▸ **Action item**: Go through the listing below and output exactly the line with "Geometry: moved along", the line with "What does the picture show?", and each line between; omit the rest.

........

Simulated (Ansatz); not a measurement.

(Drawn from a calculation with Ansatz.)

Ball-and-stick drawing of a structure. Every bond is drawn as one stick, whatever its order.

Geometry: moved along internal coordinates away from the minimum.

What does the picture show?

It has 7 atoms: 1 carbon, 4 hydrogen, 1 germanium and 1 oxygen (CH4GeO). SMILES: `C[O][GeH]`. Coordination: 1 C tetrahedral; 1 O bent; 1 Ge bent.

........

▸ **Task solution**:
Geometry: moved along internal coordinates away from the minimum.

What does the picture show?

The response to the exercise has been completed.